+++ Supplied records
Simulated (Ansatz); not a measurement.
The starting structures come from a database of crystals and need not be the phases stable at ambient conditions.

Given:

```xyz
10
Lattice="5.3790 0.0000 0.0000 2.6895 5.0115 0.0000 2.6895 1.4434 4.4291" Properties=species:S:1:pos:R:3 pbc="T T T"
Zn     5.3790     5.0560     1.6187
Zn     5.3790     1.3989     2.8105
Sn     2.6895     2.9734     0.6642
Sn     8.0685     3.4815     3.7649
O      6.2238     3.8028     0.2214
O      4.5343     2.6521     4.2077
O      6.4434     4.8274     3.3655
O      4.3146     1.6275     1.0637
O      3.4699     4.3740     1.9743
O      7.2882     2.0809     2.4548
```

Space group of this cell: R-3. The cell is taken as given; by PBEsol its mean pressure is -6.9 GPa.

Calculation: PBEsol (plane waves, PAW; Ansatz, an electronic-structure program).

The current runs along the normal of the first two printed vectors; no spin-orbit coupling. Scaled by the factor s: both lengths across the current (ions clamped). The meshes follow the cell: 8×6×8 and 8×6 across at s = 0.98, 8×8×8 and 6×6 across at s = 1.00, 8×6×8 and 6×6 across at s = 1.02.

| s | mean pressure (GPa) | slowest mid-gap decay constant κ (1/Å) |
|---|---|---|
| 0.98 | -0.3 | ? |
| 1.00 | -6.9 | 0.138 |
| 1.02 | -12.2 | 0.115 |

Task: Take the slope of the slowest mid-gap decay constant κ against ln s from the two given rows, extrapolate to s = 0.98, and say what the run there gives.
++++++

◆ Work instruction: The entries above hold the needed span. Transcribe exactly the lines from the one with "constant κ (1/Å) |" to the one with "-12.2 | 0.115 |", both included.

◆ Task result:
| s | mean pressure (GPa) | slowest mid-gap decay constant κ (1/Å) |
|---|---|---|
| 0.98 | -0.3 | ? |
| 1.00 | -6.9 | 0.138 |
| 1.02 | -12.2 | 0.115 |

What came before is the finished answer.